→ **Work request**
From the first line onward, reproduce the records exactly; the final line to include is the one holding "C11, C18 (172.8 ppm).".

→ **Records supplied**
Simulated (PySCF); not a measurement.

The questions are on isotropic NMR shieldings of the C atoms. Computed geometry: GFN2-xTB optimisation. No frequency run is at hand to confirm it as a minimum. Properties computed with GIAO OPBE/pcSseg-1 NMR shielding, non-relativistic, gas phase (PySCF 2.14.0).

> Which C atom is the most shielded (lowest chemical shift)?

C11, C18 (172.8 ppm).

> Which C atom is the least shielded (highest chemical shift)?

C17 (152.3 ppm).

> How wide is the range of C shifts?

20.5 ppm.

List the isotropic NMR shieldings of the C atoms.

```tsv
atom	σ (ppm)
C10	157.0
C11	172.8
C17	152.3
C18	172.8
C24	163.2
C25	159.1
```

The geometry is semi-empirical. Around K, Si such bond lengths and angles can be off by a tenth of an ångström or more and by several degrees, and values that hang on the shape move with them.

→ **Written reply**
Simulated (PySCF); not a measurement.

The questions are on isotropic NMR shieldings of the C atoms. Computed geometry: GFN2-xTB optimisation. No frequency run is at hand to confirm it as a minimum. Properties computed with GIAO OPBE/pcSseg-1 NMR shielding, non-relativistic, gas phase (PySCF 2.14.0).

> Which C atom is the most shielded (lowest chemical shift)?

C11, C18 (172.8 ppm).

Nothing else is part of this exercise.